All lines from the opening of the data to the line containing "Question: Write the" must be returned unchanged, and only those lines.

───── RECORDED DATA ─────

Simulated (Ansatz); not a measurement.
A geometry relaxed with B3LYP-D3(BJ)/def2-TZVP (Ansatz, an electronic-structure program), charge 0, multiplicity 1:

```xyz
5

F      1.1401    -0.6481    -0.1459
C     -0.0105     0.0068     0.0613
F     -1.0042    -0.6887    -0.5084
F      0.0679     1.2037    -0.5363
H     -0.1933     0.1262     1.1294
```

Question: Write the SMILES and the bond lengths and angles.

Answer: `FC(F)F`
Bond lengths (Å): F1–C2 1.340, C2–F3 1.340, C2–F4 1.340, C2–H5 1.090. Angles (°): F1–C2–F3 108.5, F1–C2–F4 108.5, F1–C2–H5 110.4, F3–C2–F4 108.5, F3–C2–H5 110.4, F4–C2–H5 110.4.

─────

## RESPONSE AREA
Simulated (Ansatz); not a measurement.
A geometry relaxed with B3LYP-D3(BJ)/def2-TZVP (Ansatz, an electronic-structure program), charge 0, multiplicity 1:

```xyz
5

F      1.1401    -0.6481    -0.1459
C     -0.0105     0.0068     0.0613
F     -1.0042    -0.6887    -0.5084
F      0.0679     1.2037    -0.5363
H     -0.1933     0.1262     1.1294
```

Question: Write the SMILES and the bond lengths and angles.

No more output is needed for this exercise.